:: GIVEN ENTRIES

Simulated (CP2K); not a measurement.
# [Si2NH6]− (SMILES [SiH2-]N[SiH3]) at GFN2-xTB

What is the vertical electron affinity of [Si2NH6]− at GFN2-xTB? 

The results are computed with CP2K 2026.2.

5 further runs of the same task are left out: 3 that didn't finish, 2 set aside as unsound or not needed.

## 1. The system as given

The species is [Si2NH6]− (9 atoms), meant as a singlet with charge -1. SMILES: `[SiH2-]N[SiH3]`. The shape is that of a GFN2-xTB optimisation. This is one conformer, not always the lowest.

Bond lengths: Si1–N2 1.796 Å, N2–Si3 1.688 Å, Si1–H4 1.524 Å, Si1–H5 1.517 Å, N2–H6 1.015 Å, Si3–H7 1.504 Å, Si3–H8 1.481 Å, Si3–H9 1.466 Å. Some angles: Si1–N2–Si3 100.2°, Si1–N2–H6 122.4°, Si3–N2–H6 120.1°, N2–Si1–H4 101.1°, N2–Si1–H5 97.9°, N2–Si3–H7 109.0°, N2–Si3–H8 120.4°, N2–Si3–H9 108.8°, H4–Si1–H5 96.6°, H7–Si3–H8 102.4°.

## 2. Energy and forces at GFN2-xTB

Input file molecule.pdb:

::::

Every word of every entry must be returned as it appears.

Simulated (CP2K); not a measurement.
# [Si2NH6]− (SMILES [SiH2-]N[SiH3]) at GFN2-xTB

What is the vertical electron affinity of [Si2NH6]− at GFN2-xTB? 

The results are computed with CP2K 2026.2.

5 further runs of the same task are left out: 3 that didn't finish, 2 set aside as unsound or not needed.

## 1. The system as given

The species is [Si2NH6]− (9 atoms), meant as a singlet with charge -1. SMILES: `[SiH2-]N[SiH3]`. The shape is that of a GFN2-xTB optimisation. This is one conformer, not always the lowest.

Bond lengths: Si1–N2 1.796 Å, N2–Si3 1.688 Å, Si1–H4 1.524 Å, Si1–H5 1.517 Å, N2–H6 1.015 Å, Si3–H7 1.504 Å, Si3–H8 1.481 Å, Si3–H9 1.466 Å. Some angles: Si1–N2–Si3 100.2°, Si1–N2–H6 122.4°, Si3–N2–H6 120.1°, N2–Si1–H4 101.1°, N2–Si1–H5 97.9°, N2–Si3–H7 109.0°, N2–Si3–H8 120.4°, N2–Si3–H9 108.8°, H4–Si1–H5 96.6°, H7–Si3–H8 102.4°.

## 2. Energy and forces at GFN2-xTB

Input file molecule.pdb:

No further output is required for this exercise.